WORK REQUEST ::
Write down each of the records again, exactly and in full.

PROVIDED INFORMATION ::
*** Begin section ***

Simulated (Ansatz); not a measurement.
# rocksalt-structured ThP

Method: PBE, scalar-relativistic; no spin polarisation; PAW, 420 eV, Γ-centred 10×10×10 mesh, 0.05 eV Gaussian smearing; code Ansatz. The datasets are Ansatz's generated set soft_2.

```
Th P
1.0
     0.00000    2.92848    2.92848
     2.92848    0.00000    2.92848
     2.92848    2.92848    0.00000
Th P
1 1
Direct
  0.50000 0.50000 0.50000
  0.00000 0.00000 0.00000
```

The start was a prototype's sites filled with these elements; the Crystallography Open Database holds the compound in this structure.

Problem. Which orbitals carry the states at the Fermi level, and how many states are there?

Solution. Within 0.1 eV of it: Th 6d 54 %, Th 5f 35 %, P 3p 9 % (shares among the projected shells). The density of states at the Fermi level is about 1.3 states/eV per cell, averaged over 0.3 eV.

*** End section ***

TASK RESPONSE ::
Simulated (Ansatz); not a measurement.
# rocksalt-structured ThP

Method: PBE, scalar-relativistic; no spin polarisation; PAW, 420 eV, Γ-centred 10×10×10 mesh, 0.05 eV Gaussian smearing; code Ansatz. The datasets are Ansatz's generated set soft_2.

```
Th P
1.0
     0.00000    2.92848    2.92848
     2.92848    0.00000    2.92848
     2.92848    2.92848    0.00000
Th P
1 1
Direct
  0.50000 0.50000 0.50000
  0.00000 0.00000 0.00000
```

The start was a prototype's sites filled with these elements; the Crystallography Open Database holds the compound in this structure.

Problem. Which orbitals carry the states at the Fermi level, and how many states are there?

Solution. Within 0.1 eV of it: Th 6d 54 %, Th 5f 35 %, P 3p 9 % (shares among the projected shells). The density of states at the Fermi level is about 1.3 states/eV per cell, averaged over 0.3 eV.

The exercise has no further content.